BRIEF: In the listing below, find the line with "- Valence electrons: 6" and the line with "Li 1 | 2.44 |". Repeat those two lines and all lines between them exactly.

DATA TO EXAMINE:
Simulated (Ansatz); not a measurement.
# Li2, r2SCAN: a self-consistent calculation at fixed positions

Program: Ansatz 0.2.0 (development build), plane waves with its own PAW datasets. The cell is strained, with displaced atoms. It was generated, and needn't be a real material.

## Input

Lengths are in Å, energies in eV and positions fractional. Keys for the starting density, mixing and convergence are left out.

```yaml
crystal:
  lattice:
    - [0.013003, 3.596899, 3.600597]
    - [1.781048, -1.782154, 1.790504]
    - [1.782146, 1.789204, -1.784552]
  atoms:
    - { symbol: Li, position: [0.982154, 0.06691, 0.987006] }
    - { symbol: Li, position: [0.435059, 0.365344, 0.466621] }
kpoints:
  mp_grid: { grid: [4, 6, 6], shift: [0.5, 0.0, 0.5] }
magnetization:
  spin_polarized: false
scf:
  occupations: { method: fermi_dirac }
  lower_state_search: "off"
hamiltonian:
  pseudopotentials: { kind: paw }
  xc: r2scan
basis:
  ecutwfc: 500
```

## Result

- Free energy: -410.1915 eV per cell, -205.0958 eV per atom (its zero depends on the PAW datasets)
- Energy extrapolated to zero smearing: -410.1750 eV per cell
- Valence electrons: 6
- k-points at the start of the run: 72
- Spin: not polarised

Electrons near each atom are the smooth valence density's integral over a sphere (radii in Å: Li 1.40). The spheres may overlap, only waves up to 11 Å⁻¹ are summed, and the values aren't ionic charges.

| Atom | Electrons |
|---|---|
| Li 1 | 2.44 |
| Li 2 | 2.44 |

RESPONSE:
- Valence electrons: 6
- k-points at the start of the run: 72
- Spin: not polarised

Electrons near each atom are the smooth valence density's integral over a sphere (radii in Å: Li 1.40). The spheres may overlap, only waves up to 11 Å⁻¹ are summed, and the values aren't ionic charges.

| Atom | Electrons |
|---|---|
| Li 1 | 2.44 |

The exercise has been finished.